_Requirement_
Everything from the top of the data below through the line with "Q: Give the" should be duplicated exactly, and nothing past it.

_Entries supplied_
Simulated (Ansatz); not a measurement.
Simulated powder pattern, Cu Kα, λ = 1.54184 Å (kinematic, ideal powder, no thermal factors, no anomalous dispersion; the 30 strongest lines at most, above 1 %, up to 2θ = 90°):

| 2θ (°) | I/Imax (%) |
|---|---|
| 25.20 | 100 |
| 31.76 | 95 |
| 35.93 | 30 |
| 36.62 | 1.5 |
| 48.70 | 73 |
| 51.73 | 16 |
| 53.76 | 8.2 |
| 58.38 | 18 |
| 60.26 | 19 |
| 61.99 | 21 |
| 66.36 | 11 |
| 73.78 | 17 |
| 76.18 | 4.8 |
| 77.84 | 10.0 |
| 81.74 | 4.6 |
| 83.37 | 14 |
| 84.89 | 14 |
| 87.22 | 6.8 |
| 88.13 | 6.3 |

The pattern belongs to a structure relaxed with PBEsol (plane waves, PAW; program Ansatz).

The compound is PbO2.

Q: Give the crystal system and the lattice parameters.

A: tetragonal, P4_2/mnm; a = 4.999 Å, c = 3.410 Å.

_Exercise solution_
Simulated (Ansatz); not a measurement.
Simulated powder pattern, Cu Kα, λ = 1.54184 Å (kinematic, ideal powder, no thermal factors, no anomalous dispersion; the 30 strongest lines at most, above 1 %, up to 2θ = 90°):

| 2θ (°) | I/Imax (%) |
|---|---|
| 25.20 | 100 |
| 31.76 | 95 |
| 35.93 | 30 |
| 36.62 | 1.5 |
| 48.70 | 73 |
| 51.73 | 16 |
| 53.76 | 8.2 |
| 58.38 | 18 |
| 60.26 | 19 |
| 61.99 | 21 |
| 66.36 | 11 |
| 73.78 | 17 |
| 76.18 | 4.8 |
| 77.84 | 10.0 |
| 81.74 | 4.6 |
| 83.37 | 14 |
| 84.89 | 14 |
| 87.22 | 6.8 |
| 88.13 | 6.3 |

The pattern belongs to a structure relaxed with PBEsol (plane waves, PAW; program Ansatz).

The compound is PbO2.

Q: Give the crystal system and the lattice parameters.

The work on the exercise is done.